--- Work instruction ---
Each line from the start of the records through the line containing "1.8274 | 1.4677 |" is to be transcribed exactly, and no other line is to be included.

============

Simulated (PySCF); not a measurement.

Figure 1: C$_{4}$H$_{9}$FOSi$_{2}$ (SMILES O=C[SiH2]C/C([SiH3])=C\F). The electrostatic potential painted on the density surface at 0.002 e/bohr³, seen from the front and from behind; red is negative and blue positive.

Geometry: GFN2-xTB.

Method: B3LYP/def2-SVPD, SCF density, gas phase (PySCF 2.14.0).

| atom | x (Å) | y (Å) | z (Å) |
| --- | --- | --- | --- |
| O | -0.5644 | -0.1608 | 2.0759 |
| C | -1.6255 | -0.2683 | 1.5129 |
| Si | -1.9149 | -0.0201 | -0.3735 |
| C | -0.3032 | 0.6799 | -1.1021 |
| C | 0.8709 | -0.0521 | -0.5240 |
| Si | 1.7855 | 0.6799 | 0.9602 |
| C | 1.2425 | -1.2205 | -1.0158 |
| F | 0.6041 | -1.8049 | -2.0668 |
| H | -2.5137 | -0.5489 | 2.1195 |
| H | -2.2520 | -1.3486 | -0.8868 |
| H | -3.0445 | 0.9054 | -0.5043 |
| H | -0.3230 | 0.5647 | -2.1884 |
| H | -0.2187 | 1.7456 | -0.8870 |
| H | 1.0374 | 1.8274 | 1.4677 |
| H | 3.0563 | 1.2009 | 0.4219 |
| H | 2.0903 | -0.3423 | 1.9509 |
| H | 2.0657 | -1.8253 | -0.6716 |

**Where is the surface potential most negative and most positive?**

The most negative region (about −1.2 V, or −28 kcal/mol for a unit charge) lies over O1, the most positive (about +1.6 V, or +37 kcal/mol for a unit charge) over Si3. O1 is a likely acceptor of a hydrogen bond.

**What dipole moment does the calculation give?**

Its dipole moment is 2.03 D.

============

--- Exercise output ---
Simulated (PySCF); not a measurement.

Figure 1: C$_{4}$H$_{9}$FOSi$_{2}$ (SMILES O=C[SiH2]C/C([SiH3])=C\F). The electrostatic potential painted on the density surface at 0.002 e/bohr³, seen from the front and from behind; red is negative and blue positive.

Geometry: GFN2-xTB.

Method: B3LYP/def2-SVPD, SCF density, gas phase (PySCF 2.14.0).

| atom | x (Å) | y (Å) | z (Å) |
| --- | --- | --- | --- |
| O | -0.5644 | -0.1608 | 2.0759 |
| C | -1.6255 | -0.2683 | 1.5129 |
| Si | -1.9149 | -0.0201 | -0.3735 |
| C | -0.3032 | 0.6799 | -1.1021 |
| C | 0.8709 | -0.0521 | -0.5240 |
| Si | 1.7855 | 0.6799 | 0.9602 |
| C | 1.2425 | -1.2205 | -1.0158 |
| F | 0.6041 | -1.8049 | -2.0668 |
| H | -2.5137 | -0.5489 | 2.1195 |
| H | -2.2520 | -1.3486 | -0.8868 |
| H | -3.0445 | 0.9054 | -0.5043 |
| H | -0.3230 | 0.5647 | -2.1884 |
| H | -0.2187 | 1.7456 | -0.8870 |
| H | 1.0374 | 1.8274 | 1.4677 |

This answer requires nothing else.